#### [Action item]
Copy all of the records word for word.

#### [Input data]
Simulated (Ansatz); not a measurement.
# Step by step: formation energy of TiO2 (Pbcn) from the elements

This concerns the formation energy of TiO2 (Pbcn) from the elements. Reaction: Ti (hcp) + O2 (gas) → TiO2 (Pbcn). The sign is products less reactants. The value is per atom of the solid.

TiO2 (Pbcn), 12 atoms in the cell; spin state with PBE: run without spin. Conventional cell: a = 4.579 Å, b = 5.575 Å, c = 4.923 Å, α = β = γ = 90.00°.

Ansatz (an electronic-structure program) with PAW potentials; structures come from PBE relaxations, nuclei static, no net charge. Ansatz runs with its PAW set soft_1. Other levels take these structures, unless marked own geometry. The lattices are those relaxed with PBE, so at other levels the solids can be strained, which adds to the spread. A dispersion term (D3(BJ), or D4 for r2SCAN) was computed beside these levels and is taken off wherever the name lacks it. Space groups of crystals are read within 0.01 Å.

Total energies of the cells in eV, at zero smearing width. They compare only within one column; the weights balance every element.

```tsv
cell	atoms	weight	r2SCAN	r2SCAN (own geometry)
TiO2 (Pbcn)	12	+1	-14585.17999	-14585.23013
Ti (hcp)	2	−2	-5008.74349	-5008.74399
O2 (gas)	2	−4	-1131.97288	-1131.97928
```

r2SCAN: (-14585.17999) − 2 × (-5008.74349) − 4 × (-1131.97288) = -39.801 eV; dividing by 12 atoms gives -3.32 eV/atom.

#### [Task answer]
Simulated (Ansatz); not a measurement.
# Step by step: formation energy of TiO2 (Pbcn) from the elements

This concerns the formation energy of TiO2 (Pbcn) from the elements. Reaction: Ti (hcp) + O2 (gas) → TiO2 (Pbcn). The sign is products less reactants. The value is per atom of the solid.

TiO2 (Pbcn), 12 atoms in the cell; spin state with PBE: run without spin. Conventional cell: a = 4.579 Å, b = 5.575 Å, c = 4.923 Å, α = β = γ = 90.00°.

Ansatz (an electronic-structure program) with PAW potentials; structures come from PBE relaxations, nuclei static, no net charge. Ansatz runs with its PAW set soft_1. Other levels take these structures, unless marked own geometry. The lattices are those relaxed with PBE, so at other levels the solids can be strained, which adds to the spread. A dispersion term (D3(BJ), or D4 for r2SCAN) was computed beside these levels and is taken off wherever the name lacks it. Space groups of crystals are read within 0.01 Å.

Total energies of the cells in eV, at zero smearing width. They compare only within one column; the weights balance every element.

```tsv
cell	atoms	weight	r2SCAN	r2SCAN (own geometry)
TiO2 (Pbcn)	12	+1	-14585.17999	-14585.23013
Ti (hcp)	2	−2	-5008.74349	-5008.74399
O2 (gas)	2	−4	-1131.97288	-1131.97928
```

r2SCAN: (-14585.17999) − 2 × (-5008.74349) − 4 × (-1131.97288) = -39.801 eV; dividing by 12 atoms gives -3.32 eV/atom.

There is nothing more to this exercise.